WORK REQUEST:
The answer should reproduce the listing below character for character.

__________________________________________________

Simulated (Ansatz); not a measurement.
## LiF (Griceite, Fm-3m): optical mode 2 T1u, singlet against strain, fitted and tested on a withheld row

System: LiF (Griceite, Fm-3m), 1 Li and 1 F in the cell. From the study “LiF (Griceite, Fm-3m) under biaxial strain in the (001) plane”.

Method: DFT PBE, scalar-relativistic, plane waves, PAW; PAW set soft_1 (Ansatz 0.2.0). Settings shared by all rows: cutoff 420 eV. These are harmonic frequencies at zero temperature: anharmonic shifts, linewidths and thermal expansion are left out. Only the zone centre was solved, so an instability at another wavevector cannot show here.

__________________________________________________

WRITTEN SOLUTION:
Simulated (Ansatz); not a measurement.
## LiF (Griceite, Fm-3m): optical mode 2 T1u, singlet against strain, fitted and tested on a withheld row

System: LiF (Griceite, Fm-3m), 1 Li and 1 F in the cell. From the study “LiF (Griceite, Fm-3m) under biaxial strain in the (001) plane”.

Method: DFT PBE, scalar-relativistic, plane waves, PAW; PAW set soft_1 (Ansatz 0.2.0). Settings shared by all rows: cutoff 420 eV. These are harmonic frequencies at zero temperature: anharmonic shifts, linewidths and thermal expansion are left out. Only the zone centre was solved, so an instability at another wavevector cannot show here.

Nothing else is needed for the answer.